▶ [WORK REQUEST]
Your task is to write out exactly the lines of the listing below, from the first down to the line that holds "- C–Si (1.93".

▶ [SUPPLIED RECORDS]
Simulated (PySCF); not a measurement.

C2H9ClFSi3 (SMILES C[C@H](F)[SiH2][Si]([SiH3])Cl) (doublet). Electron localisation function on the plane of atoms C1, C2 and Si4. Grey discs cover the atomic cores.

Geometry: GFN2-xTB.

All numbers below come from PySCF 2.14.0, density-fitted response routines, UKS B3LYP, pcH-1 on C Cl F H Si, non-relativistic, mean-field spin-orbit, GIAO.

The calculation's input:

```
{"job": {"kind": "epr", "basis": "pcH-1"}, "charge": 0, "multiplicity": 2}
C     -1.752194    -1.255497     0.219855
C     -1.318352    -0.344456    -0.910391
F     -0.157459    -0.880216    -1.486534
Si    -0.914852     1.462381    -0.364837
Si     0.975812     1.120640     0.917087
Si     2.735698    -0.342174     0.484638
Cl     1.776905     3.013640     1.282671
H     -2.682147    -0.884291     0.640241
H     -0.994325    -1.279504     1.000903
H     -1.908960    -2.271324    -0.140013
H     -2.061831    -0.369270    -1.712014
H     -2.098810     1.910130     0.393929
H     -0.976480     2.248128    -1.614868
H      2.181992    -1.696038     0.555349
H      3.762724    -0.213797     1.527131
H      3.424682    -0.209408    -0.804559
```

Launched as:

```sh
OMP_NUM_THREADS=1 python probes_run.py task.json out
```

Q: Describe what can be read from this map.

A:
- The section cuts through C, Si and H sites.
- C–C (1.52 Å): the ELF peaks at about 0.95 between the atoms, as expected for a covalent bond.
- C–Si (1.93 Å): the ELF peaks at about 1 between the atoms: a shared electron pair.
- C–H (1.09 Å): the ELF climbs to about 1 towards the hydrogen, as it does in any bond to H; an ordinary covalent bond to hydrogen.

▶ [REPLY]
Simulated (PySCF); not a measurement.

C2H9ClFSi3 (SMILES C[C@H](F)[SiH2][Si]([SiH3])Cl) (doublet). Electron localisation function on the plane of atoms C1, C2 and Si4. Grey discs cover the atomic cores.

Geometry: GFN2-xTB.

All numbers below come from PySCF 2.14.0, density-fitted response routines, UKS B3LYP, pcH-1 on C Cl F H Si, non-relativistic, mean-field spin-orbit, GIAO.

The calculation's input:

```
{"job": {"kind": "epr", "basis": "pcH-1"}, "charge": 0, "multiplicity": 2}
C     -1.752194    -1.255497     0.219855
C     -1.318352    -0.344456    -0.910391
F     -0.157459    -0.880216    -1.486534
Si    -0.914852     1.462381    -0.364837
Si     0.975812     1.120640     0.917087
Si     2.735698    -0.342174     0.484638
Cl     1.776905     3.013640     1.282671
H     -2.682147    -0.884291     0.640241
H     -0.994325    -1.279504     1.000903
H     -1.908960    -2.271324    -0.140013
H     -2.061831    -0.369270    -1.712014
H     -2.098810     1.910130     0.393929
H     -0.976480     2.248128    -1.614868
H      2.181992    -1.696038     0.555349
H      3.762724    -0.213797     1.527131
H      3.424682    -0.209408    -0.804559
```

Launched as:

```sh
OMP_NUM_THREADS=1 python probes_run.py task.json out
```

Q: Describe what can be read from this map.

A:
- The section cuts through C, Si and H sites.
- C–C (1.52 Å): the ELF peaks at about 0.95 between the atoms, as expected for a covalent bond.
- C–Si (1.93 Å): the ELF peaks at about 1 between the atoms: a shared electron pair.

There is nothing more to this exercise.